§ **ENTRIES PROVIDED**:
'''
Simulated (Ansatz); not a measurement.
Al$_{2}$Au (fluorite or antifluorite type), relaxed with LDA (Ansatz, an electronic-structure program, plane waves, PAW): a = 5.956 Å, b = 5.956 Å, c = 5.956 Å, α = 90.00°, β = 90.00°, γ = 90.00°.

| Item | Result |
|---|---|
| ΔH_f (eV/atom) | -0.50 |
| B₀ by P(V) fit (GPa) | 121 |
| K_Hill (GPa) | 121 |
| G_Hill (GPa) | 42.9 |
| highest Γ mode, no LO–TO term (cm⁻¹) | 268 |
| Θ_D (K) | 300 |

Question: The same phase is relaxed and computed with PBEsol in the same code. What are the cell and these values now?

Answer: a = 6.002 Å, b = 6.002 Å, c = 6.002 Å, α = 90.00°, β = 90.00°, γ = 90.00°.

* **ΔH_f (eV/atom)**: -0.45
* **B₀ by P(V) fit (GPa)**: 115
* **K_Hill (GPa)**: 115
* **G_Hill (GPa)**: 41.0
'''

Out of the data above, set down the lines from the one with "(eV/atom) | -0.50 |" to the one with "Question: The same", both included, exactly as written and with no additions.

§ **EXERCISE SOLUTION**:
| ΔH_f (eV/atom) | -0.50 |
| B₀ by P(V) fit (GPa) | 121 |
| K_Hill (GPa) | 121 |
| G_Hill (GPa) | 42.9 |
| highest Γ mode, no LO–TO term (cm⁻¹) | 268 |
| Θ_D (K) | 300 |

Question: The same phase is relaxed and computed with PBEsol in the same code. What are the cell and these values now?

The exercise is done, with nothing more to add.